» **Record set**
*****
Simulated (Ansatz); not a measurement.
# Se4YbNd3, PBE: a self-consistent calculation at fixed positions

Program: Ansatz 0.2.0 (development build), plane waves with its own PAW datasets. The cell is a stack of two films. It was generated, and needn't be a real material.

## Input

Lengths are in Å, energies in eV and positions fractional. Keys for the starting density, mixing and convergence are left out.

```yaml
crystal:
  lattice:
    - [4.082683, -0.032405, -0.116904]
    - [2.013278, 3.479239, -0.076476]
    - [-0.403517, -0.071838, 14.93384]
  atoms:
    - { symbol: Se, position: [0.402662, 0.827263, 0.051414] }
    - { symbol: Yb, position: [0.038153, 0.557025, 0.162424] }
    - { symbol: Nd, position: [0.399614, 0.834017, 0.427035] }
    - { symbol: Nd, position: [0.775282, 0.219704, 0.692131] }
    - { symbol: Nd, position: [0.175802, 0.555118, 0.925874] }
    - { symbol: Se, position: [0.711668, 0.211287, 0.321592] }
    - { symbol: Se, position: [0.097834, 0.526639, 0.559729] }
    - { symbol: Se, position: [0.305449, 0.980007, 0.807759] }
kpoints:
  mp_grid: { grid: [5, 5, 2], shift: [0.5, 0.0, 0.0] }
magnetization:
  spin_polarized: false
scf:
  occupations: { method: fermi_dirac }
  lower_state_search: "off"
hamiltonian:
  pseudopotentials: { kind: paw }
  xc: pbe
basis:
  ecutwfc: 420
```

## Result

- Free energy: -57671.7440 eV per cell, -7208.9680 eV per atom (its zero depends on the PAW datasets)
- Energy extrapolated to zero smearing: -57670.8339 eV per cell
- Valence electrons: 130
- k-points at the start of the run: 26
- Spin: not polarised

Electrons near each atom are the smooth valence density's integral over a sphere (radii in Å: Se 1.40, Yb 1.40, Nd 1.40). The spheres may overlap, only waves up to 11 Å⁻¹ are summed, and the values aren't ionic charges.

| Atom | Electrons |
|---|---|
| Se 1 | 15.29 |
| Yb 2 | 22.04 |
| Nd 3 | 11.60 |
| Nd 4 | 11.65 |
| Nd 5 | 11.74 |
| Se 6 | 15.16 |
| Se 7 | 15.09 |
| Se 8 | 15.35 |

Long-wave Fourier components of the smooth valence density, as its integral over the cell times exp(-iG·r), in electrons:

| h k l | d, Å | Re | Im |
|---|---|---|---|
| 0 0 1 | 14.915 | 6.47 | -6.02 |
*****

» **Task item**
Set down exactly the lines from the start of the records to the line with "1 | 15.29 |". Include that line, and add nothing more.

» **Solution**
Simulated (Ansatz); not a measurement.
# Se4YbNd3, PBE: a self-consistent calculation at fixed positions

Program: Ansatz 0.2.0 (development build), plane waves with its own PAW datasets. The cell is a stack of two films. It was generated, and needn't be a real material.

## Input

Lengths are in Å, energies in eV and positions fractional. Keys for the starting density, mixing and convergence are left out.

```yaml
crystal:
  lattice:
    - [4.082683, -0.032405, -0.116904]
    - [2.013278, 3.479239, -0.076476]
    - [-0.403517, -0.071838, 14.93384]
  atoms:
    - { symbol: Se, position: [0.402662, 0.827263, 0.051414] }
    - { symbol: Yb, position: [0.038153, 0.557025, 0.162424] }
    - { symbol: Nd, position: [0.399614, 0.834017, 0.427035] }
    - { symbol: Nd, position: [0.775282, 0.219704, 0.692131] }
    - { symbol: Nd, position: [0.175802, 0.555118, 0.925874] }
    - { symbol: Se, position: [0.711668, 0.211287, 0.321592] }
    - { symbol: Se, position: [0.097834, 0.526639, 0.559729] }
    - { symbol: Se, position: [0.305449, 0.980007, 0.807759] }
kpoints:
  mp_grid: { grid: [5, 5, 2], shift: [0.5, 0.0, 0.0] }
magnetization:
  spin_polarized: false
scf:
  occupations: { method: fermi_dirac }
  lower_state_search: "off"
hamiltonian:
  pseudopotentials: { kind: paw }
  xc: pbe
basis:
  ecutwfc: 420
```

## Result

- Free energy: -57671.7440 eV per cell, -7208.9680 eV per atom (its zero depends on the PAW datasets)
- Energy extrapolated to zero smearing: -57670.8339 eV per cell
- Valence electrons: 130
- k-points at the start of the run: 26
- Spin: not polarised

Electrons near each atom are the smooth valence density's integral over a sphere (radii in Å: Se 1.40, Yb 1.40, Nd 1.40). The spheres may overlap, only waves up to 11 Å⁻¹ are summed, and the values aren't ionic charges.

| Atom | Electrons |
|---|---|
| Se 1 | 15.29 |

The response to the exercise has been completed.